Record set>
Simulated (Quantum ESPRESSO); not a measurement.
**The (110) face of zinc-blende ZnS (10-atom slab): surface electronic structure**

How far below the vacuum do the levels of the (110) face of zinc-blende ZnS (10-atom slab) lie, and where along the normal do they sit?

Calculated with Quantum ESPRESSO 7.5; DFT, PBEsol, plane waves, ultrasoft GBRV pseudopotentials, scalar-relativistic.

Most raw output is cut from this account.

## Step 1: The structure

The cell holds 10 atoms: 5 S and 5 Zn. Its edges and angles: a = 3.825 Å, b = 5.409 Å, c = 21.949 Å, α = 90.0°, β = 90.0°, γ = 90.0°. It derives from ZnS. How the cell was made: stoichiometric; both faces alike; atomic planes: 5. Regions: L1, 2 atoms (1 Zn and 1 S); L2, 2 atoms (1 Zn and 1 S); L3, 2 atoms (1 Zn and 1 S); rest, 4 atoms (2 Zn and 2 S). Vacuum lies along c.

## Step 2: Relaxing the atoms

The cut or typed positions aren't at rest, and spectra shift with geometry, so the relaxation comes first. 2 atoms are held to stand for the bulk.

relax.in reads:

Work instruction> Reproduce, character for character, only the lines of the preceding data that start at the line with "How far below" and end at the line with "The cut or typed", both included.

Problem solution>
How far below the vacuum do the levels of the (110) face of zinc-blende ZnS (10-atom slab) lie, and where along the normal do they sit?

Calculated with Quantum ESPRESSO 7.5; DFT, PBEsol, plane waves, ultrasoft GBRV pseudopotentials, scalar-relativistic.

Most raw output is cut from this account.

## Step 1: The structure

The cell holds 10 atoms: 5 S and 5 Zn. Its edges and angles: a = 3.825 Å, b = 5.409 Å, c = 21.949 Å, α = 90.0°, β = 90.0°, γ = 90.0°. It derives from ZnS. How the cell was made: stoichiometric; both faces alike; atomic planes: 5. Regions: L1, 2 atoms (1 Zn and 1 S); L2, 2 atoms (1 Zn and 1 S); L3, 2 atoms (1 Zn and 1 S); rest, 4 atoms (2 Zn and 2 S). Vacuum lies along c.

## Step 2: Relaxing the atoms

The cut or typed positions aren't at rest, and spectra shift with geometry, so the relaxation comes first. 2 atoms are held to stand for the bulk.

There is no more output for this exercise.